[TASK ITEM]
Because the material must match the original, reproduce every line of it exactly.

_____
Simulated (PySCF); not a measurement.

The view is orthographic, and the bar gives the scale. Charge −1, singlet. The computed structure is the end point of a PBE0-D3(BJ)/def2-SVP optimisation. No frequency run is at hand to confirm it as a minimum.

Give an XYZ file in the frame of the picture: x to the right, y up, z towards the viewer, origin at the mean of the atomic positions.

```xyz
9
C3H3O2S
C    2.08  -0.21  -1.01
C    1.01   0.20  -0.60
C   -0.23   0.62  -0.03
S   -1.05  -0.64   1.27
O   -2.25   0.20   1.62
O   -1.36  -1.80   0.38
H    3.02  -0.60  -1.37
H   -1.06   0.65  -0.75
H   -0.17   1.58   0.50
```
_____

[YOUR RESPONSE]
Simulated (PySCF); not a measurement.

The view is orthographic, and the bar gives the scale. Charge −1, singlet. The computed structure is the end point of a PBE0-D3(BJ)/def2-SVP optimisation. No frequency run is at hand to confirm it as a minimum.

Give an XYZ file in the frame of the picture: x to the right, y up, z towards the viewer, origin at the mean of the atomic positions.

```xyz
9
C3H3O2S
C    2.08  -0.21  -1.01
C    1.01   0.20  -0.60
C   -0.23   0.62  -0.03
S   -1.05  -0.64   1.27
O   -2.25   0.20   1.62
O   -1.36  -1.80   0.38
H    3.02  -0.60  -1.37
H   -1.06   0.65  -0.75
H   -0.17   1.58   0.50
```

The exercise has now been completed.